### [Task item]
What is needed is an exact retyping of the records below, from the first line through the line that contains "(U-HF/cc-pVTZ), 677.5 (RO-PBE/cc-pVTZ)".

### [Information supplied]
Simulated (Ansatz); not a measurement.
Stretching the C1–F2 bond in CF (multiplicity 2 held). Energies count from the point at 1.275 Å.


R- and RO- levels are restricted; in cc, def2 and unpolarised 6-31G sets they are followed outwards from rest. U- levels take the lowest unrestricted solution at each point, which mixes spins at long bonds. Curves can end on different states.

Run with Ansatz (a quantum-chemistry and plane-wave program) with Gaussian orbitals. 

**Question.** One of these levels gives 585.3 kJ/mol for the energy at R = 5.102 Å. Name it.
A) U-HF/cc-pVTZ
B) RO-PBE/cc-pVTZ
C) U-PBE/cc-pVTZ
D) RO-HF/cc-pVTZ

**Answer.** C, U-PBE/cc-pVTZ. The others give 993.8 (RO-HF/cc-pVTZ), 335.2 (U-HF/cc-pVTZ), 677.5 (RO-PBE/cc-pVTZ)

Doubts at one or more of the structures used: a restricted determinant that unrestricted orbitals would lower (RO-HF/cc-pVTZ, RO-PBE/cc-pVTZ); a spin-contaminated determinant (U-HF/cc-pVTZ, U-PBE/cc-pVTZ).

### [Exercise result]
Simulated (Ansatz); not a measurement.
Stretching the C1–F2 bond in CF (multiplicity 2 held). Energies count from the point at 1.275 Å.


R- and RO- levels are restricted; in cc, def2 and unpolarised 6-31G sets they are followed outwards from rest. U- levels take the lowest unrestricted solution at each point, which mixes spins at long bonds. Curves can end on different states.

Run with Ansatz (a quantum-chemistry and plane-wave program) with Gaussian orbitals. 

**Question.** One of these levels gives 585.3 kJ/mol for the energy at R = 5.102 Å. Name it.
A) U-HF/cc-pVTZ
B) RO-PBE/cc-pVTZ
C) U-PBE/cc-pVTZ
D) RO-HF/cc-pVTZ

**Answer.** C, U-PBE/cc-pVTZ. The others give 993.8 (RO-HF/cc-pVTZ), 335.2 (U-HF/cc-pVTZ), 677.5 (RO-PBE/cc-pVTZ)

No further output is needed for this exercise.